Send every record back word for word.

- - - - -

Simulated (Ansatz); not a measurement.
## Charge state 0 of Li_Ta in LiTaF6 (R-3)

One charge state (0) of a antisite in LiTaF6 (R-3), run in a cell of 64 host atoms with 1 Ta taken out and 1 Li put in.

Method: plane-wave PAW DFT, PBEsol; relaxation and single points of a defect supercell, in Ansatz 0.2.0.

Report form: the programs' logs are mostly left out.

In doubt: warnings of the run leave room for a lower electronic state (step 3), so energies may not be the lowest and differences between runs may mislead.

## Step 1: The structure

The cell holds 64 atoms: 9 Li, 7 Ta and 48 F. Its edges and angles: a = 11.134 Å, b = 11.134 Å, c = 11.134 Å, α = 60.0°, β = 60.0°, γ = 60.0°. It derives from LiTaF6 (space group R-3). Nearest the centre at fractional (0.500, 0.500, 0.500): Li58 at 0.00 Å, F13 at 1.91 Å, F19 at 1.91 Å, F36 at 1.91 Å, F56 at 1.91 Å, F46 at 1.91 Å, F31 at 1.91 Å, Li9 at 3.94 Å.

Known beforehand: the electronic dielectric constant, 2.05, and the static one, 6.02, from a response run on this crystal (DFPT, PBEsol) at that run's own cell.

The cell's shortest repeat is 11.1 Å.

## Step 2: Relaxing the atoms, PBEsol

- - - - -

— Exercise answer —
Simulated (Ansatz); not a measurement.
## Charge state 0 of Li_Ta in LiTaF6 (R-3)

One charge state (0) of a antisite in LiTaF6 (R-3), run in a cell of 64 host atoms with 1 Ta taken out and 1 Li put in.

Method: plane-wave PAW DFT, PBEsol; relaxation and single points of a defect supercell, in Ansatz 0.2.0.

Report form: the programs' logs are mostly left out.

In doubt: warnings of the run leave room for a lower electronic state (step 3), so energies may not be the lowest and differences between runs may mislead.

## Step 1: The structure

The cell holds 64 atoms: 9 Li, 7 Ta and 48 F. Its edges and angles: a = 11.134 Å, b = 11.134 Å, c = 11.134 Å, α = 60.0°, β = 60.0°, γ = 60.0°. It derives from LiTaF6 (space group R-3). Nearest the centre at fractional (0.500, 0.500, 0.500): Li58 at 0.00 Å, F13 at 1.91 Å, F19 at 1.91 Å, F36 at 1.91 Å, F56 at 1.91 Å, F46 at 1.91 Å, F31 at 1.91 Å, Li9 at 3.94 Å.

Known beforehand: the electronic dielectric constant, 2.05, and the static one, 6.02, from a response run on this crystal (DFPT, PBEsol) at that run's own cell.

The cell's shortest repeat is 11.1 Å.

## Step 2: Relaxing the atoms, PBEsol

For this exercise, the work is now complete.